> **Assigned task**: Write out the data below exactly, beginning with the first line and ending once the line that has "Defect migration in" is written.

(The data begins)

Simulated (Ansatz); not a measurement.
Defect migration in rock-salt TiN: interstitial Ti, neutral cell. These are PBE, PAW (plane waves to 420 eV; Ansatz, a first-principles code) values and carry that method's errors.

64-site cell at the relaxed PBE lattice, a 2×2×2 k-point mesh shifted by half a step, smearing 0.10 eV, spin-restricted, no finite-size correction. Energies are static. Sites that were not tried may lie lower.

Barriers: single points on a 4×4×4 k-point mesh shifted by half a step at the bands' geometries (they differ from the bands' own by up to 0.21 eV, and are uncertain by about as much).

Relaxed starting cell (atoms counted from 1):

(The data ends)

> **Task response**:
Simulated (Ansatz); not a measurement.
Defect migration in rock-salt TiN: interstitial Ti, neutral cell. These are PBE, PAW (plane waves to 420 eV; Ansatz, a first-principles code) values and carry that method's errors.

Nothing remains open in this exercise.